◆ **REQUIREMENT**: Please output, without any change, the lines of the material below from the very first through the one with "From A to B".

═════ DATA TO EXAMINE
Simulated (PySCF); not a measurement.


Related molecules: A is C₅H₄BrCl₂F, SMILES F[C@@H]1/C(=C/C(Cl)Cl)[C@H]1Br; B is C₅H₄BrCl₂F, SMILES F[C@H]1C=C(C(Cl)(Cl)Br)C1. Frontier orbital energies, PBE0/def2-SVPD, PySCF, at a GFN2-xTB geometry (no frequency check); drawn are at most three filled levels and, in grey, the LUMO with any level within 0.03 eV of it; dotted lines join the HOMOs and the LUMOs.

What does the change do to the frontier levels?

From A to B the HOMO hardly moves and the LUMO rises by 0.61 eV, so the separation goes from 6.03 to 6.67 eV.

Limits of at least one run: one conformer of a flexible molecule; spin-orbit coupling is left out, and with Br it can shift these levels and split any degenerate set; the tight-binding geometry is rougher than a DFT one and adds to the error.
══════════

◆ **TASK RESPONSE**:
Simulated (PySCF); not a measurement.


Related molecules: A is C₅H₄BrCl₂F, SMILES F[C@@H]1/C(=C/C(Cl)Cl)[C@H]1Br; B is C₅H₄BrCl₂F, SMILES F[C@H]1C=C(C(Cl)(Cl)Br)C1. Frontier orbital energies, PBE0/def2-SVPD, PySCF, at a GFN2-xTB geometry (no frequency check); drawn are at most three filled levels and, in grey, the LUMO with any level within 0.03 eV of it; dotted lines join the HOMOs and the LUMOs.

What does the change do to the frontier levels?

From A to B the HOMO hardly moves and the LUMO rises by 0.61 eV, so the separation goes from 6.03 to 6.67 eV.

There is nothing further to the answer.